>>>>>

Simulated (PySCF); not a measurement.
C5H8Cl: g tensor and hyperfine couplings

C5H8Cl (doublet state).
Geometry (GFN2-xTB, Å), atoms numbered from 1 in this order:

<<<<<

▸ **Work request**
Nothing may be dropped or altered; repeat every record in full.

▸ **Task result**
Simulated (PySCF); not a measurement.
C5H8Cl: g tensor and hyperfine couplings

C5H8Cl (doublet state).
Geometry (GFN2-xTB, Å), atoms numbered from 1 in this order:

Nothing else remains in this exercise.